PROVIDED DATA section start

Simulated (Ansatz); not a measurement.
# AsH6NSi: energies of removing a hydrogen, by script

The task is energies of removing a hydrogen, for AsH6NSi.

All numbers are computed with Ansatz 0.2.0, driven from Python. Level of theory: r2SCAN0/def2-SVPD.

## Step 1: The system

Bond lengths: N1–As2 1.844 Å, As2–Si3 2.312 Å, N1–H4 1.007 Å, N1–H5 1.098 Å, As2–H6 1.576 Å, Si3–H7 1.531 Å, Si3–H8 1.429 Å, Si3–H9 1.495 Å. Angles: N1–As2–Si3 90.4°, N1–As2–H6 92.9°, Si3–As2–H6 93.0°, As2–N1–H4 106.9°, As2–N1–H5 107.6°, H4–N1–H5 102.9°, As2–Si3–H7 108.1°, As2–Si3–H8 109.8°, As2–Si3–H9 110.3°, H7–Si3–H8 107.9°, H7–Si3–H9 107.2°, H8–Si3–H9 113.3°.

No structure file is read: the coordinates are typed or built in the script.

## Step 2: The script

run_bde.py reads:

PROVIDED DATA section end

The records above should be duplicated in full, exactly as given.

Simulated (Ansatz); not a measurement.
# AsH6NSi: energies of removing a hydrogen, by script

The task is energies of removing a hydrogen, for AsH6NSi.

All numbers are computed with Ansatz 0.2.0, driven from Python. Level of theory: r2SCAN0/def2-SVPD.

## Step 1: The system

Bond lengths: N1–As2 1.844 Å, As2–Si3 2.312 Å, N1–H4 1.007 Å, N1–H5 1.098 Å, As2–H6 1.576 Å, Si3–H7 1.531 Å, Si3–H8 1.429 Å, Si3–H9 1.495 Å. Angles: N1–As2–Si3 90.4°, N1–As2–H6 92.9°, Si3–As2–H6 93.0°, As2–N1–H4 106.9°, As2–N1–H5 107.6°, H4–N1–H5 102.9°, As2–Si3–H7 108.1°, As2–Si3–H8 109.8°, As2–Si3–H9 110.3°, H7–Si3–H8 107.9°, H7–Si3–H9 107.2°, H8–Si3–H9 113.3°.

No structure file is read: the coordinates are typed or built in the script.

## Step 2: The script

run_bde.py reads:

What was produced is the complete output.